*** Block opens ***

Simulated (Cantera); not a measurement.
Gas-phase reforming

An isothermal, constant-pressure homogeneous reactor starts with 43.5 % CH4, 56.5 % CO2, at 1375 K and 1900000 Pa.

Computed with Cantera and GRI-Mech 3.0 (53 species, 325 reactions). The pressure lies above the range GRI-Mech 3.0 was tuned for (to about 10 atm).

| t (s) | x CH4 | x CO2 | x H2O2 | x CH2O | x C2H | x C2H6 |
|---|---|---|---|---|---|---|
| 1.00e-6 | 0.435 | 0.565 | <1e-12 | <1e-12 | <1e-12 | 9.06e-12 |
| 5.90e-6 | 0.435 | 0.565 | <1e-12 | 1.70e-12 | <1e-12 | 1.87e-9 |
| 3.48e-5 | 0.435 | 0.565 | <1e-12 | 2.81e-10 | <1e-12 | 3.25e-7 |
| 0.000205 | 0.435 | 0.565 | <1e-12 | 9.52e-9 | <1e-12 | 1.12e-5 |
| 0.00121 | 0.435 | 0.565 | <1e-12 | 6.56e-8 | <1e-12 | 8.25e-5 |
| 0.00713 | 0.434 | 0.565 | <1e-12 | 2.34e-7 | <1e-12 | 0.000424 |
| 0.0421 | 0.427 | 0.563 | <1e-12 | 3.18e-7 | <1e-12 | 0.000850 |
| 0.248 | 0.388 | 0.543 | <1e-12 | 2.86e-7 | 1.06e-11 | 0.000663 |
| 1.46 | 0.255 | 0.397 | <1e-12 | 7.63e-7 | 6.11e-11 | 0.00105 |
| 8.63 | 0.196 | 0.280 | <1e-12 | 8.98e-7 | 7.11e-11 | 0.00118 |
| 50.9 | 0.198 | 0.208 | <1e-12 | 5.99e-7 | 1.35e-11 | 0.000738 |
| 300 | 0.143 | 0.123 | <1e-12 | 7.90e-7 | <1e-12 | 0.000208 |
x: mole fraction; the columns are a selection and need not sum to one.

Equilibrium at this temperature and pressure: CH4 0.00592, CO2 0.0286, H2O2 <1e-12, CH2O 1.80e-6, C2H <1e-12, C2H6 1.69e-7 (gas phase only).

*** Block closes ***

* _Exercise_: Nothing but the exact lines from the start of the material through the line holding "<1e-12 | 0.000424 |", both included, belongs in the answer.

* _Response box_:
Simulated (Cantera); not a measurement.
Gas-phase reforming

An isothermal, constant-pressure homogeneous reactor starts with 43.5 % CH4, 56.5 % CO2, at 1375 K and 1900000 Pa.

Computed with Cantera and GRI-Mech 3.0 (53 species, 325 reactions). The pressure lies above the range GRI-Mech 3.0 was tuned for (to about 10 atm).

| t (s) | x CH4 | x CO2 | x H2O2 | x CH2O | x C2H | x C2H6 |
|---|---|---|---|---|---|---|
| 1.00e-6 | 0.435 | 0.565 | <1e-12 | <1e-12 | <1e-12 | 9.06e-12 |
| 5.90e-6 | 0.435 | 0.565 | <1e-12 | 1.70e-12 | <1e-12 | 1.87e-9 |
| 3.48e-5 | 0.435 | 0.565 | <1e-12 | 2.81e-10 | <1e-12 | 3.25e-7 |
| 0.000205 | 0.435 | 0.565 | <1e-12 | 9.52e-9 | <1e-12 | 1.12e-5 |
| 0.00121 | 0.435 | 0.565 | <1e-12 | 6.56e-8 | <1e-12 | 8.25e-5 |
| 0.00713 | 0.434 | 0.565 | <1e-12 | 2.34e-7 | <1e-12 | 0.000424 |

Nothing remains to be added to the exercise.